> _RAW DATA_
=-=-=
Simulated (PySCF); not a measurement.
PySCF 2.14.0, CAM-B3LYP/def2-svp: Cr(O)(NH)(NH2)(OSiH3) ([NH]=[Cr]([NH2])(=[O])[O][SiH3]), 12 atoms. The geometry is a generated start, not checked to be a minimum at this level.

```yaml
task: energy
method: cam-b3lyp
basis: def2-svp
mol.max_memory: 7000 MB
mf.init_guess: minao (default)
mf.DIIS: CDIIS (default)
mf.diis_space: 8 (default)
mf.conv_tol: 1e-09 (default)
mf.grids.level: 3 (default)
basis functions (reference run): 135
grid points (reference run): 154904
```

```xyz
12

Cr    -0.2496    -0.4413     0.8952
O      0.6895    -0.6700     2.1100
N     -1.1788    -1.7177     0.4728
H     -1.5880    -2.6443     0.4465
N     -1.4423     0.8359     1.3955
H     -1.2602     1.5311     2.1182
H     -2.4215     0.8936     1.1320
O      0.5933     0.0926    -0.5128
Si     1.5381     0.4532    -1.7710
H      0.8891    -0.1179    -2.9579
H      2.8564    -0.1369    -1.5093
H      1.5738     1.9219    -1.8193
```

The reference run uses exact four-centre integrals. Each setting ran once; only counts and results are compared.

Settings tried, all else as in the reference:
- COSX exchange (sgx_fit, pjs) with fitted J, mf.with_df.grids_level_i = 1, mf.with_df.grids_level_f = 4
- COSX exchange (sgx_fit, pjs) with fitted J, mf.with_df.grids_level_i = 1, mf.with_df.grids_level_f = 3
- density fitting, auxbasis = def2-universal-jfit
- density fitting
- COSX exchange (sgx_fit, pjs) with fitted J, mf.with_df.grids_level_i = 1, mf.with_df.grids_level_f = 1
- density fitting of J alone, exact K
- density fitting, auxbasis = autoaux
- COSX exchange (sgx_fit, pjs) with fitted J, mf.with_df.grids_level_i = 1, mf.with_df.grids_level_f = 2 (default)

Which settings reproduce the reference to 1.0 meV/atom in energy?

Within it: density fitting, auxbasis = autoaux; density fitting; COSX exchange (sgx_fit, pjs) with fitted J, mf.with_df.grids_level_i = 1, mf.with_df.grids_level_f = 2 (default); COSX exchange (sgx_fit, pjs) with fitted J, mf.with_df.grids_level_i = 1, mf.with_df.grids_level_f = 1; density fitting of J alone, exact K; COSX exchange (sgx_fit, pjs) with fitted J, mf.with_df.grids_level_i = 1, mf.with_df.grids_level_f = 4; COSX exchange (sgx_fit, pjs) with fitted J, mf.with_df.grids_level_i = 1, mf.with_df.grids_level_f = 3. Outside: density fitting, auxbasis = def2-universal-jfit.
=-=-=

> _WORK INSTRUCTION_
Your answer should be the lines above, from the line containing "Settings tried, all" up to and including the line containing "- density fitting of J alone, exact K", reproduced exactly and with nothing else.

> _ANSWER BOX_
Settings tried, all else as in the reference:
- COSX exchange (sgx_fit, pjs) with fitted J, mf.with_df.grids_level_i = 1, mf.with_df.grids_level_f = 4
- COSX exchange (sgx_fit, pjs) with fitted J, mf.with_df.grids_level_i = 1, mf.with_df.grids_level_f = 3
- density fitting, auxbasis = def2-universal-jfit
- density fitting
- COSX exchange (sgx_fit, pjs) with fitted J, mf.with_df.grids_level_i = 1, mf.with_df.grids_level_f = 1
- density fitting of J alone, exact K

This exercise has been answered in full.